* _EXERCISE_
Starting at the line with "This step: Landauer" and going on through the line with "- Lorenz number over L0: 0.9994", reproduce each line in the records below exactly and nothing more.

=== Section Start ===

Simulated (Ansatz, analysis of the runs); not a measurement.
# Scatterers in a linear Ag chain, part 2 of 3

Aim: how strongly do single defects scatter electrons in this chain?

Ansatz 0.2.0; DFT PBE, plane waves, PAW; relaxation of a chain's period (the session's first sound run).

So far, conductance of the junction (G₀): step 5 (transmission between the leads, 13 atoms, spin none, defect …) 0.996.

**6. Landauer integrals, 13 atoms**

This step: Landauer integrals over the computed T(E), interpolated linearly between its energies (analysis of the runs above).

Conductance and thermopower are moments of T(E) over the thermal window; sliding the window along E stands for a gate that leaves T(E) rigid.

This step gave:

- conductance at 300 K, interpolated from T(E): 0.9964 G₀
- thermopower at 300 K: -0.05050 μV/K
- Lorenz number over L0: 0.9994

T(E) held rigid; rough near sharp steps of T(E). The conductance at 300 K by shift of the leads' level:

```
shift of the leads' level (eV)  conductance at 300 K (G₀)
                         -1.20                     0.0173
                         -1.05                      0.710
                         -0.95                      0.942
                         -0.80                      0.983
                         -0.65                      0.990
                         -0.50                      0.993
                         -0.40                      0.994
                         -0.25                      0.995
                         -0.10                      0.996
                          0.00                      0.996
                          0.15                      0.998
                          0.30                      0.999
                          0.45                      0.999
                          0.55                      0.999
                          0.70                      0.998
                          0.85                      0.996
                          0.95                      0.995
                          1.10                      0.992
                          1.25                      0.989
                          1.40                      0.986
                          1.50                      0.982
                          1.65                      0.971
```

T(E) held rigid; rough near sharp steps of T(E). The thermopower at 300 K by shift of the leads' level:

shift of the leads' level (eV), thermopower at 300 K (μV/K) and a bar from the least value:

=== Section End ===

* _WRITTEN SOLUTION_
This step: Landauer integrals over the computed T(E), interpolated linearly between its energies (analysis of the runs above).

Conductance and thermopower are moments of T(E) over the thermal window; sliding the window along E stands for a gate that leaves T(E) rigid.

This step gave:

- conductance at 300 K, interpolated from T(E): 0.9964 G₀
- thermopower at 300 K: -0.05050 μV/K
- Lorenz number over L0: 0.9994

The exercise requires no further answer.